▸ **DATA FOR ANALYSIS**
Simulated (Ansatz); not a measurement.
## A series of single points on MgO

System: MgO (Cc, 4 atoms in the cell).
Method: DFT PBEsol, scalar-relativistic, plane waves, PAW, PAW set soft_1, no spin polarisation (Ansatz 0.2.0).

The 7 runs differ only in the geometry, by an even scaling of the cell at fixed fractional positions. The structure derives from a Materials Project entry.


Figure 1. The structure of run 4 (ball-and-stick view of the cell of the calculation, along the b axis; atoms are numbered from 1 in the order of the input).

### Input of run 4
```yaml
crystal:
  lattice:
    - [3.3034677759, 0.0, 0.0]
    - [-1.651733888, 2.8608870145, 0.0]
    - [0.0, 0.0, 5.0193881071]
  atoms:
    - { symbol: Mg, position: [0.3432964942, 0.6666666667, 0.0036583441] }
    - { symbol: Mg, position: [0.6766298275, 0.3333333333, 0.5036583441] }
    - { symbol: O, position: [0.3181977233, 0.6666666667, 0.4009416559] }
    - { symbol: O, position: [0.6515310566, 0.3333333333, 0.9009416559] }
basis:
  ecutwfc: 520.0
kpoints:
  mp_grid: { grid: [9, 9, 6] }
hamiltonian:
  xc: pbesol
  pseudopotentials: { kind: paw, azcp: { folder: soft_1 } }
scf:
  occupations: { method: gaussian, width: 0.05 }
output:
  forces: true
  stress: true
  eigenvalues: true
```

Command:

▸ **ASSIGNMENT**
Would you please transcribe all of the entries above exactly?

▸ **PROBLEM SOLUTION**
Simulated (Ansatz); not a measurement.
## A series of single points on MgO

System: MgO (Cc, 4 atoms in the cell).
Method: DFT PBEsol, scalar-relativistic, plane waves, PAW, PAW set soft_1, no spin polarisation (Ansatz 0.2.0).

The 7 runs differ only in the geometry, by an even scaling of the cell at fixed fractional positions. The structure derives from a Materials Project entry.


Figure 1. The structure of run 4 (ball-and-stick view of the cell of the calculation, along the b axis; atoms are numbered from 1 in the order of the input).

### Input of run 4
```yaml
crystal:
  lattice:
    - [3.3034677759, 0.0, 0.0]
    - [-1.651733888, 2.8608870145, 0.0]
    - [0.0, 0.0, 5.0193881071]
  atoms:
    - { symbol: Mg, position: [0.3432964942, 0.6666666667, 0.0036583441] }
    - { symbol: Mg, position: [0.6766298275, 0.3333333333, 0.5036583441] }
    - { symbol: O, position: [0.3181977233, 0.6666666667, 0.4009416559] }
    - { symbol: O, position: [0.6515310566, 0.3333333333, 0.9009416559] }
basis:
  ecutwfc: 520.0
kpoints:
  mp_grid: { grid: [9, 9, 6] }
hamiltonian:
  xc: pbesol
  pseudopotentials: { kind: paw, azcp: { folder: soft_1 } }
scf:
  occupations: { method: gaussian, width: 0.05 }
output:
  forces: true
  stress: true
  eigenvalues: true
```

Command:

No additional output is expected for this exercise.